═══ ENTRIES PROVIDED ═══
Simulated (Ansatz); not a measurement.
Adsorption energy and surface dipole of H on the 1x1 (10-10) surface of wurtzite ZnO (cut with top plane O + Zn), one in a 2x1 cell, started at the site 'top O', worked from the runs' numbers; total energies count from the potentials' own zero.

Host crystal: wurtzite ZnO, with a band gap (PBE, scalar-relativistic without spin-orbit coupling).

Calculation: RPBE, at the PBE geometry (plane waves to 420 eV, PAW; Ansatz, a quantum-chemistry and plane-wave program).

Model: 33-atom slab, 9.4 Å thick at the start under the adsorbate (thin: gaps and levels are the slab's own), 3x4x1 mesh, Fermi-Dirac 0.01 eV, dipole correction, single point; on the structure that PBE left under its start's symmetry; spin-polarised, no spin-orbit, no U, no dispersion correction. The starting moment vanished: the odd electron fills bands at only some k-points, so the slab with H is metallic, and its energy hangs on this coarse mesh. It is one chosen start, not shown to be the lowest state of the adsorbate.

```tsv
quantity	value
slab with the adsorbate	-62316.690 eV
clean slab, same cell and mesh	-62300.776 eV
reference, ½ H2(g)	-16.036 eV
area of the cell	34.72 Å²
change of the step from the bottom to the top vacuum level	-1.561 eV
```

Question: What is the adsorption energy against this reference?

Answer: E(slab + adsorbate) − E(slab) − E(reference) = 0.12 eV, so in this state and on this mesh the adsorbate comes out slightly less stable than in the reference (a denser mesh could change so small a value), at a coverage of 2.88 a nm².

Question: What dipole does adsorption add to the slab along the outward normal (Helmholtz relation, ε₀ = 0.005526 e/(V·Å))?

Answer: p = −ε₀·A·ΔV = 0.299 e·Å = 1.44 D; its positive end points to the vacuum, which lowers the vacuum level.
═══

REQUIREMENT =
In the data above, find the line that contains "Host crystal: wurtzite" and the line that contains "Calculation: RPBE, at". Repeat exactly those lines and every line between them, and only those.

PROBLEM SOLUTION =
Host crystal: wurtzite ZnO, with a band gap (PBE, scalar-relativistic without spin-orbit coupling).

Calculation: RPBE, at the PBE geometry (plane waves to 420 eV, PAW; Ansatz, a quantum-chemistry and plane-wave program).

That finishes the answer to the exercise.